Segment Start: Data

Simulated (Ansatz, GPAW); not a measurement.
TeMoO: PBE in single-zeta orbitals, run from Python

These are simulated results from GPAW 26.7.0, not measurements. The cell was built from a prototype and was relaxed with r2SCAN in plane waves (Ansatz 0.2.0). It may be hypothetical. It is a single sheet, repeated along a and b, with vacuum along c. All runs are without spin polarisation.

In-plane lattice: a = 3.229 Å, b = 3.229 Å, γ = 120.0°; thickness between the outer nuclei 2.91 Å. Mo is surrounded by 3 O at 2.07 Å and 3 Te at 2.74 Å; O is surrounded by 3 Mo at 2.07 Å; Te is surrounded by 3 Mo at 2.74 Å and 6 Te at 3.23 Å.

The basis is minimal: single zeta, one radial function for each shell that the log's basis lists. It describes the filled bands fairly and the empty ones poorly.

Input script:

Segment End: Data

Every record listed above should be reproduced exactly.

Simulated (Ansatz, GPAW); not a measurement.
TeMoO: PBE in single-zeta orbitals, run from Python

These are simulated results from GPAW 26.7.0, not measurements. The cell was built from a prototype and was relaxed with r2SCAN in plane waves (Ansatz 0.2.0). It may be hypothetical. It is a single sheet, repeated along a and b, with vacuum along c. All runs are without spin polarisation.

In-plane lattice: a = 3.229 Å, b = 3.229 Å, γ = 120.0°; thickness between the outer nuclei 2.91 Å. Mo is surrounded by 3 O at 2.07 Å and 3 Te at 2.74 Å; O is surrounded by 3 Mo at 2.07 Å; Te is surrounded by 3 Mo at 2.74 Å and 6 Te at 3.23 Å.

The basis is minimal: single zeta, one radial function for each shell that the log's basis lists. It describes the filled bands fairly and the empty ones poorly.

Input script:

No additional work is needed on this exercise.